WORK REQUEST:
A word-for-word restatement of every entry is what is needed here.

-- Opening Marker --
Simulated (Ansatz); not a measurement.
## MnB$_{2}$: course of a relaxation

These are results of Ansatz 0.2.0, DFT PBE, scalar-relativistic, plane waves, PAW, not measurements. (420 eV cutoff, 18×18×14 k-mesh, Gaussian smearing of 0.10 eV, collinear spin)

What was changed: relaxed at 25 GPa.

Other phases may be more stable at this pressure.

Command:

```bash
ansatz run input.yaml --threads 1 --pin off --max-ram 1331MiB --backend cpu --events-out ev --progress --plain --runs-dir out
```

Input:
-- Closing Marker --

PROBLEM SOLUTION:
Simulated (Ansatz); not a measurement.
## MnB$_{2}$: course of a relaxation

These are results of Ansatz 0.2.0, DFT PBE, scalar-relativistic, plane waves, PAW, not measurements. (420 eV cutoff, 18×18×14 k-mesh, Gaussian smearing of 0.10 eV, collinear spin)

What was changed: relaxed at 25 GPa.

Other phases may be more stable at this pressure.

Command:

```bash
ansatz run input.yaml --threads 1 --pin off --max-ram 1331MiB --backend cpu --events-out ev --progress --plain --runs-dir out
```

Input:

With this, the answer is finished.